ASSIGNMENT | Until the last line is reached, keep transcribing the material exactly.

LISTED RECORDS |
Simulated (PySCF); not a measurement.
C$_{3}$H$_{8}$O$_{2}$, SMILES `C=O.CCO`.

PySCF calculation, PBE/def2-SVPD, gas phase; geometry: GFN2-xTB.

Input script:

PROBLEM SOLUTION |
Simulated (PySCF); not a measurement.
C$_{3}$H$_{8}$O$_{2}$, SMILES `C=O.CCO`.

PySCF calculation, PBE/def2-SVPD, gas phase; geometry: GFN2-xTB.

Input script:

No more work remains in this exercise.